Segment Start: Dataset extract
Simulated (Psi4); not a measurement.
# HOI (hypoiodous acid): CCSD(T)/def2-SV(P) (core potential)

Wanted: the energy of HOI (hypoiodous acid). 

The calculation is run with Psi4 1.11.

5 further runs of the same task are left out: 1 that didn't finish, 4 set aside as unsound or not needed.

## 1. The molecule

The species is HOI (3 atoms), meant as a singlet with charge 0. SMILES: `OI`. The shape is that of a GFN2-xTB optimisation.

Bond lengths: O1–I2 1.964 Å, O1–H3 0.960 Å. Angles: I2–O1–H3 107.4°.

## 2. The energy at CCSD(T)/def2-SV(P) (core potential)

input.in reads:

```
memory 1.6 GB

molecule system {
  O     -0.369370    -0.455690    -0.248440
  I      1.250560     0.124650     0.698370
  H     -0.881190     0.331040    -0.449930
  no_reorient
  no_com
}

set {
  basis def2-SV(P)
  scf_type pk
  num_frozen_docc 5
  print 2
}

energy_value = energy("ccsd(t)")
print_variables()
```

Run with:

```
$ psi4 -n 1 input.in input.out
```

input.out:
Segment End: Dataset extract

Work task: In the entries above, find the line holding "5 further runs" and the line holding "The species is"; print both of them and every line between, exactly, and nothing else.

Task result:
5 further runs of the same task are left out: 1 that didn't finish, 4 set aside as unsound or not needed.

## 1. The molecule

The species is HOI (3 atoms), meant as a singlet with charge 0. SMILES: `OI`. The shape is that of a GFN2-xTB optimisation.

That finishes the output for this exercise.